—————

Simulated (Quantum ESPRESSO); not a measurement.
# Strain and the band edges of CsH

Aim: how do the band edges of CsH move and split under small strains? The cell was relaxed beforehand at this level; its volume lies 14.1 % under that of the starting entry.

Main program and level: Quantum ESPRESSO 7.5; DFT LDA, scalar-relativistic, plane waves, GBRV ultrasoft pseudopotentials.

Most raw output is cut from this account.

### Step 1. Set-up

—————

* [Work order]
Copy every line of the listing, exact to the last character.

* [Response area]
Simulated (Quantum ESPRESSO); not a measurement.
# Strain and the band edges of CsH

Aim: how do the band edges of CsH move and split under small strains? The cell was relaxed beforehand at this level; its volume lies 14.1 % under that of the starting entry.

Main program and level: Quantum ESPRESSO 7.5; DFT LDA, scalar-relativistic, plane waves, GBRV ultrasoft pseudopotentials.

Most raw output is cut from this account.

### Step 1. Set-up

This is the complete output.